## ACTION ITEM
Where the material below has a line containing "# Adiabatic ignition", start repeating exactly, and keep going through the line containing "An adiabatic, constant-pressure", with no other lines.

## GIVEN INFORMATION
+--

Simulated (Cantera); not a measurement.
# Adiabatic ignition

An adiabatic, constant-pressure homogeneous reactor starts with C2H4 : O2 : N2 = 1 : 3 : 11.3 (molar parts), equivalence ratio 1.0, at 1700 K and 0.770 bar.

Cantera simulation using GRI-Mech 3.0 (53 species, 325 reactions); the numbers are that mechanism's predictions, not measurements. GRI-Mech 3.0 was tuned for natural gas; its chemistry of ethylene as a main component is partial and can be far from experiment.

+--

## TASK SOLUTION
# Adiabatic ignition

An adiabatic, constant-pressure homogeneous reactor starts with C2H4 : O2 : N2 = 1 : 3 : 11.3 (molar parts), equivalence ratio 1.0, at 1700 K and 0.770 bar.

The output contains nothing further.